■ ASSIGNMENT ■
First find the line with "Picked widths are" in the entries below, then set down exactly every line through the line with "Q: What cell", that line included.

■ THE DATA ■
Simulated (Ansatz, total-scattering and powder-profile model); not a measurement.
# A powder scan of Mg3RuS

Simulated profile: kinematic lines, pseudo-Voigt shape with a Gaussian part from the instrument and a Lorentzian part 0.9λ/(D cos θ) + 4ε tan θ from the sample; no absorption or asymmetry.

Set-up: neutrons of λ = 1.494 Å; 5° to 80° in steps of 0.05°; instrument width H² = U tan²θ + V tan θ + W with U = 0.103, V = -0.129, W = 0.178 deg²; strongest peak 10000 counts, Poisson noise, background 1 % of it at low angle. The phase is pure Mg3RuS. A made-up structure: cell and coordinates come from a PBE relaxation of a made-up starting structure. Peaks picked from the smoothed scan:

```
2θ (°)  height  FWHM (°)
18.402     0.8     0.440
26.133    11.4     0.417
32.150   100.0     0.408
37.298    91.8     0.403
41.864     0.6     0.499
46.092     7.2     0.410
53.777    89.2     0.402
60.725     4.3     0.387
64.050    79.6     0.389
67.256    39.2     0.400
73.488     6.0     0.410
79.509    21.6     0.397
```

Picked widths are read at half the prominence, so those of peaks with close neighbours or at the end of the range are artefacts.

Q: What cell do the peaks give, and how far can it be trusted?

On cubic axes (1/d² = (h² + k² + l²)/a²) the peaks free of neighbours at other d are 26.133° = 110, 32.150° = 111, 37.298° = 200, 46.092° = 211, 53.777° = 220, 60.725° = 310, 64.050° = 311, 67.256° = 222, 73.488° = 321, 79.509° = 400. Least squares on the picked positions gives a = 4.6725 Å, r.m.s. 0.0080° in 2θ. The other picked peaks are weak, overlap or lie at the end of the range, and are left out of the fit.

■ ANSWER BOX ■
Picked widths are read at half the prominence, so those of peaks with close neighbours or at the end of the range are artefacts.

Q: What cell do the peaks give, and how far can it be trusted?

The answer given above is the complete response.